· · · ·

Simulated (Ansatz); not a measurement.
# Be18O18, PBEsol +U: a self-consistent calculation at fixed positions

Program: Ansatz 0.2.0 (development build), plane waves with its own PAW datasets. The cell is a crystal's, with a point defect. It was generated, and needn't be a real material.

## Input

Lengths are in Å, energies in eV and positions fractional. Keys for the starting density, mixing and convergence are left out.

· · · ·

**Required action:** Without altering a single character, write out every record above.

**Exercise answer:**
Simulated (Ansatz); not a measurement.
# Be18O18, PBEsol +U: a self-consistent calculation at fixed positions

Program: Ansatz 0.2.0 (development build), plane waves with its own PAW datasets. The cell is a crystal's, with a point defect. It was generated, and needn't be a real material.

## Input

Lengths are in Å, energies in eV and positions fractional. Keys for the starting density, mixing and convergence are left out.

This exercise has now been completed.